____ Listed entries

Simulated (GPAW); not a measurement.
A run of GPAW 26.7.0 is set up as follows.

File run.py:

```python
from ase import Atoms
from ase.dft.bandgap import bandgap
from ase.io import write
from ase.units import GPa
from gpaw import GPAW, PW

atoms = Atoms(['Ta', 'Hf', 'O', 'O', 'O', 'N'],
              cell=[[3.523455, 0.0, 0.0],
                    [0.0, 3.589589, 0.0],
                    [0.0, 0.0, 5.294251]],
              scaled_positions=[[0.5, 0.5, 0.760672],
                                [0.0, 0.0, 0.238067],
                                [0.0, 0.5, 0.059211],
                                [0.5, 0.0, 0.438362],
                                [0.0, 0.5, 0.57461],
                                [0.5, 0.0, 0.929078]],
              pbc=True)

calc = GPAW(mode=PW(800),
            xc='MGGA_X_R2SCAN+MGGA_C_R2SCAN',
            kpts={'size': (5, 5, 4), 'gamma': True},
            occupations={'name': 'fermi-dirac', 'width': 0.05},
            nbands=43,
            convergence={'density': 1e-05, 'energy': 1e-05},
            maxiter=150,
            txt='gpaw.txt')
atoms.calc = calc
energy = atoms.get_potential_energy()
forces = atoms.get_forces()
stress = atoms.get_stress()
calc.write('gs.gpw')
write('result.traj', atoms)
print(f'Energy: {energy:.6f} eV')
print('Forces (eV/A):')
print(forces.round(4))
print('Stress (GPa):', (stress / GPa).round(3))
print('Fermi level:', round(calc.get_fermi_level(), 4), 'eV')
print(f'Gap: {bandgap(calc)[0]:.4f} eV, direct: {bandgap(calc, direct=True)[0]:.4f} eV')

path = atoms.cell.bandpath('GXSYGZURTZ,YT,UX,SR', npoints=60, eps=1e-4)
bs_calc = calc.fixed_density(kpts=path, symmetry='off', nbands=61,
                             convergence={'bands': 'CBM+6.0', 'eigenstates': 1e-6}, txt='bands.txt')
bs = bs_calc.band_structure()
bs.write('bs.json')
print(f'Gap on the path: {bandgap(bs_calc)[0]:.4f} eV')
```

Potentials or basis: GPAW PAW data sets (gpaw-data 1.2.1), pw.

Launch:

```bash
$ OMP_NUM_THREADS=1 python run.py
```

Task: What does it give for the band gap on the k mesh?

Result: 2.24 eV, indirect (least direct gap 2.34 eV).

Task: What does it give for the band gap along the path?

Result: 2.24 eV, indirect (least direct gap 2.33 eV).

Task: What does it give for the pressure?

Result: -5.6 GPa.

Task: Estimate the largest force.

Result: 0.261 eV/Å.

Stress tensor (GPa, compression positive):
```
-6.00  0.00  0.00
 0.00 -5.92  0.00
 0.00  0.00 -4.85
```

________

Exactly repeat the lines above, from the opening line through the one with "Task: What does it give for the band gap on", and include nothing else.

Simulated (GPAW); not a measurement.
A run of GPAW 26.7.0 is set up as follows.

File run.py:

```python
from ase import Atoms
from ase.dft.bandgap import bandgap
from ase.io import write
from ase.units import GPa
from gpaw import GPAW, PW

atoms = Atoms(['Ta', 'Hf', 'O', 'O', 'O', 'N'],
              cell=[[3.523455, 0.0, 0.0],
                    [0.0, 3.589589, 0.0],
                    [0.0, 0.0, 5.294251]],
              scaled_positions=[[0.5, 0.5, 0.760672],
                                [0.0, 0.0, 0.238067],
                                [0.0, 0.5, 0.059211],
                                [0.5, 0.0, 0.438362],
                                [0.0, 0.5, 0.57461],
                                [0.5, 0.0, 0.929078]],
              pbc=True)

calc = GPAW(mode=PW(800),
            xc='MGGA_X_R2SCAN+MGGA_C_R2SCAN',
            kpts={'size': (5, 5, 4), 'gamma': True},
            occupations={'name': 'fermi-dirac', 'width': 0.05},
            nbands=43,
            convergence={'density': 1e-05, 'energy': 1e-05},
            maxiter=150,
            txt='gpaw.txt')
atoms.calc = calc
energy = atoms.get_potential_energy()
forces = atoms.get_forces()
stress = atoms.get_stress()
calc.write('gs.gpw')
write('result.traj', atoms)
print(f'Energy: {energy:.6f} eV')
print('Forces (eV/A):')
print(forces.round(4))
print('Stress (GPa):', (stress / GPa).round(3))
print('Fermi level:', round(calc.get_fermi_level(), 4), 'eV')
print(f'Gap: {bandgap(calc)[0]:.4f} eV, direct: {bandgap(calc, direct=True)[0]:.4f} eV')

path = atoms.cell.bandpath('GXSYGZURTZ,YT,UX,SR', npoints=60, eps=1e-4)
bs_calc = calc.fixed_density(kpts=path, symmetry='off', nbands=61,
                             convergence={'bands': 'CBM+6.0', 'eigenstates': 1e-6}, txt='bands.txt')
bs = bs_calc.band_structure()
bs.write('bs.json')
print(f'Gap on the path: {bandgap(bs_calc)[0]:.4f} eV')
```

Potentials or basis: GPAW PAW data sets (gpaw-data 1.2.1), pw.

Launch:

```bash
$ OMP_NUM_THREADS=1 python run.py
```

Task: What does it give for the band gap on the k mesh?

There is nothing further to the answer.